* _TASK ITEM_: The records should be copied out again with no alteration.

★ ★ ★ ★ ★ ★ ★

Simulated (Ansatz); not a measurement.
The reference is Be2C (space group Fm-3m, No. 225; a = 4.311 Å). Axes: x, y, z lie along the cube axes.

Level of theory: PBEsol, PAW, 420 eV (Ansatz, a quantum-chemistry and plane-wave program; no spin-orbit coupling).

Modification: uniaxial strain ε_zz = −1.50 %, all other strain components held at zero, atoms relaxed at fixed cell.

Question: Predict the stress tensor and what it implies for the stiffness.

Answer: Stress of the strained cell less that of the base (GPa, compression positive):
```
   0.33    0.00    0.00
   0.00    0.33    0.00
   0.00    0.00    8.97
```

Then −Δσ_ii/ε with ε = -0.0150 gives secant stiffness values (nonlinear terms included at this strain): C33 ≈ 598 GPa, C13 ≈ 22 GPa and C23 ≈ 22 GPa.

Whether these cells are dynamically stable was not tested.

★ ★ ★ ★ ★ ★ ★

* _TASK SOLUTION_:
Simulated (Ansatz); not a measurement.
The reference is Be2C (space group Fm-3m, No. 225; a = 4.311 Å). Axes: x, y, z lie along the cube axes.

Level of theory: PBEsol, PAW, 420 eV (Ansatz, a quantum-chemistry and plane-wave program; no spin-orbit coupling).

Modification: uniaxial strain ε_zz = −1.50 %, all other strain components held at zero, atoms relaxed at fixed cell.

Question: Predict the stress tensor and what it implies for the stiffness.

Answer: Stress of the strained cell less that of the base (GPa, compression positive):
```
   0.33    0.00    0.00
   0.00    0.33    0.00
   0.00    0.00    8.97
```

Then −Δσ_ii/ε with ε = -0.0150 gives secant stiffness values (nonlinear terms included at this strain): C33 ≈ 598 GPa, C13 ≈ 22 GPa and C23 ≈ 22 GPa.

Whether these cells are dynamically stable was not tested.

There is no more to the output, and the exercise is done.